+ + + + + + +
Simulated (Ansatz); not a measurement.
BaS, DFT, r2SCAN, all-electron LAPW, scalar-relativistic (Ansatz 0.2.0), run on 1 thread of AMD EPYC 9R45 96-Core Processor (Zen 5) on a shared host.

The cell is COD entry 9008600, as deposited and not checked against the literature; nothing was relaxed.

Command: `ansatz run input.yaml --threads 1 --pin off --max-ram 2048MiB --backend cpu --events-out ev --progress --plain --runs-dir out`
+ + + + + + +

**Brief**: All of the data must be written out again, exactly as it stands.

**Exercise result**:
Simulated (Ansatz); not a measurement.
BaS, DFT, r2SCAN, all-electron LAPW, scalar-relativistic (Ansatz 0.2.0), run on 1 thread of AMD EPYC 9R45 96-Core Processor (Zen 5) on a shared host.

The cell is COD entry 9008600, as deposited and not checked against the literature; nothing was relaxed.

Command: `ansatz run input.yaml --threads 1 --pin off --max-ram 2048MiB --backend cpu --events-out ev --progress --plain --runs-dir out`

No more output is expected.